==== Provided records

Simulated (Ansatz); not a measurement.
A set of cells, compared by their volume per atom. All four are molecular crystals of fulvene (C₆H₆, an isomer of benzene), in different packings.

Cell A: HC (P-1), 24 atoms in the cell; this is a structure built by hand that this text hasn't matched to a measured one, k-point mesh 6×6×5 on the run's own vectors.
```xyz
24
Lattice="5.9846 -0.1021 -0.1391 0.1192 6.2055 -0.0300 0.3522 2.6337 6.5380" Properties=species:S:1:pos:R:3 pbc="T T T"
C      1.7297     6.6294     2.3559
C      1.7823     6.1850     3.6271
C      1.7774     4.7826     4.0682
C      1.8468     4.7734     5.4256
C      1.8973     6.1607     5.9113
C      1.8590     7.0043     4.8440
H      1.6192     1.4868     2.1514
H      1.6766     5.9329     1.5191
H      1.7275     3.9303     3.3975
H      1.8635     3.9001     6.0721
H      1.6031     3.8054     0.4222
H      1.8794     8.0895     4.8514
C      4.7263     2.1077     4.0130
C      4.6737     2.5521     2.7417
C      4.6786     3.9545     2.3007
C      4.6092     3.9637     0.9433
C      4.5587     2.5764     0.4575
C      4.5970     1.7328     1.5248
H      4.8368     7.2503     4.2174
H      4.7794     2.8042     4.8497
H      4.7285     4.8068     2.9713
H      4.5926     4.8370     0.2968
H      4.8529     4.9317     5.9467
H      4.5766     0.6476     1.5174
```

========

▶ **Work item**
Extract every entry above as it appears.

▶ **Worked solution**
Simulated (Ansatz); not a measurement.
A set of cells, compared by their volume per atom. All four are molecular crystals of fulvene (C₆H₆, an isomer of benzene), in different packings.

Cell A: HC (P-1), 24 atoms in the cell; this is a structure built by hand that this text hasn't matched to a measured one, k-point mesh 6×6×5 on the run's own vectors.
```xyz
24
Lattice="5.9846 -0.1021 -0.1391 0.1192 6.2055 -0.0300 0.3522 2.6337 6.5380" Properties=species:S:1:pos:R:3 pbc="T T T"
C      1.7297     6.6294     2.3559
C      1.7823     6.1850     3.6271
C      1.7774     4.7826     4.0682
C      1.8468     4.7734     5.4256
C      1.8973     6.1607     5.9113
C      1.8590     7.0043     4.8440
H      1.6192     1.4868     2.1514
H      1.6766     5.9329     1.5191
H      1.7275     3.9303     3.3975
H      1.8635     3.9001     6.0721
H      1.6031     3.8054     0.4222
H      1.8794     8.0895     4.8514
C      4.7263     2.1077     4.0130
C      4.6737     2.5521     2.7417
C      4.6786     3.9545     2.3007
C      4.6092     3.9637     0.9433
C      4.5587     2.5764     0.4575
C      4.5970     1.7328     1.5248
H      4.8368     7.2503     4.2174
H      4.7794     2.8042     4.8497
H      4.7285     4.8068     2.9713
H      4.5926     4.8370     0.2968
H      4.8529     4.9317     5.9467
H      4.5766     0.6476     1.5174
```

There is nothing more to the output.